**Work instruction:** Lines from the beginning of the data through the line containing "SIESTA uses small" are to be copied exactly, with no other line included.

**Dataset records:**
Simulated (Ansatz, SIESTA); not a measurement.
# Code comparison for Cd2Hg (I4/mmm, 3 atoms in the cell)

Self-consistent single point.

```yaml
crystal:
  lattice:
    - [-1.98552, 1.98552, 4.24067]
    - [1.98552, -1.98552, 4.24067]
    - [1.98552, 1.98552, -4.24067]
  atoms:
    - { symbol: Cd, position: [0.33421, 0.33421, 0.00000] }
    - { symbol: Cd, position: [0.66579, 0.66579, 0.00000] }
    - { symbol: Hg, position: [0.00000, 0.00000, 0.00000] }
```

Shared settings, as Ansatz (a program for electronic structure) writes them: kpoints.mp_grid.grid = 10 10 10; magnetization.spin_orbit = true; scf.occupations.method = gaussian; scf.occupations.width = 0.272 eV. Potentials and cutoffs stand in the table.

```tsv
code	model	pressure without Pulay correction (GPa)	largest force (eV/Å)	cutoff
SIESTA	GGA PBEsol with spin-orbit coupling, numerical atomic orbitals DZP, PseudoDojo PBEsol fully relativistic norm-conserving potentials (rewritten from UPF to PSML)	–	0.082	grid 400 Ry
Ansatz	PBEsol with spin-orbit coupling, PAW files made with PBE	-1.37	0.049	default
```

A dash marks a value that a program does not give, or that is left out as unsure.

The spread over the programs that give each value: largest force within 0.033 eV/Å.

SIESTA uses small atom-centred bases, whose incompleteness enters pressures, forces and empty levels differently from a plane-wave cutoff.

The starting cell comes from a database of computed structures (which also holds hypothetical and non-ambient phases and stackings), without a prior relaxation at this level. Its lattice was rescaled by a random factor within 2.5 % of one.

**Result:**
Simulated (Ansatz, SIESTA); not a measurement.
# Code comparison for Cd2Hg (I4/mmm, 3 atoms in the cell)

Self-consistent single point.

```yaml
crystal:
  lattice:
    - [-1.98552, 1.98552, 4.24067]
    - [1.98552, -1.98552, 4.24067]
    - [1.98552, 1.98552, -4.24067]
  atoms:
    - { symbol: Cd, position: [0.33421, 0.33421, 0.00000] }
    - { symbol: Cd, position: [0.66579, 0.66579, 0.00000] }
    - { symbol: Hg, position: [0.00000, 0.00000, 0.00000] }
```

Shared settings, as Ansatz (a program for electronic structure) writes them: kpoints.mp_grid.grid = 10 10 10; magnetization.spin_orbit = true; scf.occupations.method = gaussian; scf.occupations.width = 0.272 eV. Potentials and cutoffs stand in the table.

```tsv
code	model	pressure without Pulay correction (GPa)	largest force (eV/Å)	cutoff
SIESTA	GGA PBEsol with spin-orbit coupling, numerical atomic orbitals DZP, PseudoDojo PBEsol fully relativistic norm-conserving potentials (rewritten from UPF to PSML)	–	0.082	grid 400 Ry
Ansatz	PBEsol with spin-orbit coupling, PAW files made with PBE	-1.37	0.049	default
```

A dash marks a value that a program does not give, or that is left out as unsure.

The spread over the programs that give each value: largest force within 0.033 eV/Å.

SIESTA uses small atom-centred bases, whose incompleteness enters pressures, forces and empty levels differently from a plane-wave cutoff.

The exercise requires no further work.